MATERIAL SUPPLIED:
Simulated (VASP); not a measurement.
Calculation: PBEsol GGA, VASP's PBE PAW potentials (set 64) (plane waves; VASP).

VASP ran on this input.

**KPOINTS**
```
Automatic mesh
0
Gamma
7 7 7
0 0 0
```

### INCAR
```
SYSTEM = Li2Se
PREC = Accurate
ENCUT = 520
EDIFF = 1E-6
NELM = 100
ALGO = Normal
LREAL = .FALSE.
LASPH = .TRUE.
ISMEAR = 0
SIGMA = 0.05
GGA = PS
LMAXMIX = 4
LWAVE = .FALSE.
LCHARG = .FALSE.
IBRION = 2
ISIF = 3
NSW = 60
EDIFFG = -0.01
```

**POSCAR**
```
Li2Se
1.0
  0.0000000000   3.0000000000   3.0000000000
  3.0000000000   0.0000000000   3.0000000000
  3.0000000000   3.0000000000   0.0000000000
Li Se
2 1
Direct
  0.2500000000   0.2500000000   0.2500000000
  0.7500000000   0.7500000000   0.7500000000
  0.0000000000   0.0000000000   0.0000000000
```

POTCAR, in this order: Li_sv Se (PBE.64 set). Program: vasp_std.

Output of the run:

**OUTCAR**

ASSIGNED TASK: The lines from the top of the data above down to the line containing "Output of the" are to be copied exactly; no other line should appear.

EXPECTED ANSWER:
Simulated (VASP); not a measurement.
Calculation: PBEsol GGA, VASP's PBE PAW potentials (set 64) (plane waves; VASP).

VASP ran on this input.

**KPOINTS**
```
Automatic mesh
0
Gamma
7 7 7
0 0 0
```

### INCAR
```
SYSTEM = Li2Se
PREC = Accurate
ENCUT = 520
EDIFF = 1E-6
NELM = 100
ALGO = Normal
LREAL = .FALSE.
LASPH = .TRUE.
ISMEAR = 0
SIGMA = 0.05
GGA = PS
LMAXMIX = 4
LWAVE = .FALSE.
LCHARG = .FALSE.
IBRION = 2
ISIF = 3
NSW = 60
EDIFFG = -0.01
```

**POSCAR**
```
Li2Se
1.0
  0.0000000000   3.0000000000   3.0000000000
  3.0000000000   0.0000000000   3.0000000000
  3.0000000000   3.0000000000   0.0000000000
Li Se
2 1
Direct
  0.2500000000   0.2500000000   0.2500000000
  0.7500000000   0.7500000000   0.7500000000
  0.0000000000   0.0000000000   0.0000000000
```

POTCAR, in this order: Li_sv Se (PBE.64 set). Program: vasp_std.

Output of the run:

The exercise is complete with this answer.